####

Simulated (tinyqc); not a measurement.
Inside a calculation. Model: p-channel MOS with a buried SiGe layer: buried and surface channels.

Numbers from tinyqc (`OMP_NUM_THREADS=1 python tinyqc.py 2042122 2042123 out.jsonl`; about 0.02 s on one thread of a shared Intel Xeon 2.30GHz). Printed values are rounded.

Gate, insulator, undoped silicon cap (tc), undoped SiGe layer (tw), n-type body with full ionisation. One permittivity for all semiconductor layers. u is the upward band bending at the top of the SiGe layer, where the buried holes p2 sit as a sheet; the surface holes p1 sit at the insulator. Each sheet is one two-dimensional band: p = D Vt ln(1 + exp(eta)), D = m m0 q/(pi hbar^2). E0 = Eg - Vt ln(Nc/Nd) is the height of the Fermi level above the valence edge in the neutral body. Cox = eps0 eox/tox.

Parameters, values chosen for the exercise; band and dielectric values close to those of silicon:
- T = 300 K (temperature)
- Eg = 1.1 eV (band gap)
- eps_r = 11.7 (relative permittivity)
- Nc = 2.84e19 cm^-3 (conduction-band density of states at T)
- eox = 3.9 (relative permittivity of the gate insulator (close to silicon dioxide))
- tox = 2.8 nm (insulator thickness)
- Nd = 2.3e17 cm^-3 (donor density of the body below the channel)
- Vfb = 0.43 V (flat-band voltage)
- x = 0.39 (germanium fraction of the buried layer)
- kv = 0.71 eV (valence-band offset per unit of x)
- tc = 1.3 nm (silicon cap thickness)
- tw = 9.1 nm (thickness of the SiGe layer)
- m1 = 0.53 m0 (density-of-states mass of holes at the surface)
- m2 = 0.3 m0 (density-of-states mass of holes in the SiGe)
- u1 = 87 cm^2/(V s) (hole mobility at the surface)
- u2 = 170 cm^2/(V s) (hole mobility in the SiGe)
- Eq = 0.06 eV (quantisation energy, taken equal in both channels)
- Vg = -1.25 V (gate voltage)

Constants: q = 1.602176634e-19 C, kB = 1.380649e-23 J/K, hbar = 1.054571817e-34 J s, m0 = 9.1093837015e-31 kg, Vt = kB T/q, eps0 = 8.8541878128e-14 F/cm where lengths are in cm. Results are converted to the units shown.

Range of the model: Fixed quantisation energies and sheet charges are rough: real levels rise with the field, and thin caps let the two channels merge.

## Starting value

####

Assigned task:
Copy the entries word for word. Start at the first line and end with the line containing "Inside a calculation.".

Answer space:
Simulated (tinyqc); not a measurement.
Inside a calculation. Model: p-channel MOS with a buried SiGe layer: buried and surface channels.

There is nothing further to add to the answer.